__Assigned task__. Return each line of the data that follows exactly as it reads.

__Dataset records__.
--
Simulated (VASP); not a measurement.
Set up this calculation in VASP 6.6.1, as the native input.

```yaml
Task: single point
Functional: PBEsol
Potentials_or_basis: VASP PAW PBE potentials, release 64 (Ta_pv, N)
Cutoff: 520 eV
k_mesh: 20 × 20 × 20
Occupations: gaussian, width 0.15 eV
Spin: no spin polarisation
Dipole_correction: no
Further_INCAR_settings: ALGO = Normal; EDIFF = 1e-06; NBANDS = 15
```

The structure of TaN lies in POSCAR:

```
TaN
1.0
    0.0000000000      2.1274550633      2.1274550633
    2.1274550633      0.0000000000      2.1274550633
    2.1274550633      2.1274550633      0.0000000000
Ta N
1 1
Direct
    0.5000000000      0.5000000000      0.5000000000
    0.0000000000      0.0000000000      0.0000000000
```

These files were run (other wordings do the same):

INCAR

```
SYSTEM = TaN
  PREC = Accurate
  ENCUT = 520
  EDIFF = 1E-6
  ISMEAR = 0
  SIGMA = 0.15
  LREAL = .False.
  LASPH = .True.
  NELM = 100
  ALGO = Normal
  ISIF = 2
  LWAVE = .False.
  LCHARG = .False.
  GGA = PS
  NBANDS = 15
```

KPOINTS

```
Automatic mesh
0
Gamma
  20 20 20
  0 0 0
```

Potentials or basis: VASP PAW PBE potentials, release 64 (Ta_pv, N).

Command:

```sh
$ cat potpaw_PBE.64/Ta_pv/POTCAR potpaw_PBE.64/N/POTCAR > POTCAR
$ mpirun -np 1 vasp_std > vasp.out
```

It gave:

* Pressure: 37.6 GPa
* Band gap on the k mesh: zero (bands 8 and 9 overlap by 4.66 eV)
--

__Exercise response__.
Simulated (VASP); not a measurement.
Set up this calculation in VASP 6.6.1, as the native input.

```yaml
Task: single point
Functional: PBEsol
Potentials_or_basis: VASP PAW PBE potentials, release 64 (Ta_pv, N)
Cutoff: 520 eV
k_mesh: 20 × 20 × 20
Occupations: gaussian, width 0.15 eV
Spin: no spin polarisation
Dipole_correction: no
Further_INCAR_settings: ALGO = Normal; EDIFF = 1e-06; NBANDS = 15
```

The structure of TaN lies in POSCAR:

```
TaN
1.0
    0.0000000000      2.1274550633      2.1274550633
    2.1274550633      0.0000000000      2.1274550633
    2.1274550633      2.1274550633      0.0000000000
Ta N
1 1
Direct
    0.5000000000      0.5000000000      0.5000000000
    0.0000000000      0.0000000000      0.0000000000
```

These files were run (other wordings do the same):

INCAR

```
SYSTEM = TaN
  PREC = Accurate
  ENCUT = 520
  EDIFF = 1E-6
  ISMEAR = 0
  SIGMA = 0.15
  LREAL = .False.
  LASPH = .True.
  NELM = 100
  ALGO = Normal
  ISIF = 2
  LWAVE = .False.
  LCHARG = .False.
  GGA = PS
  NBANDS = 15
```

KPOINTS

```
Automatic mesh
0
Gamma
  20 20 20
  0 0 0
```

Potentials or basis: VASP PAW PBE potentials, release 64 (Ta_pv, N).

Command:

```sh
$ cat potpaw_PBE.64/Ta_pv/POTCAR potpaw_PBE.64/N/POTCAR > POTCAR
$ mpirun -np 1 vasp_std > vasp.out
```

It gave:

* Pressure: 37.6 GPa
* Band gap on the k mesh: zero (bands 8 and 9 overlap by 4.66 eV)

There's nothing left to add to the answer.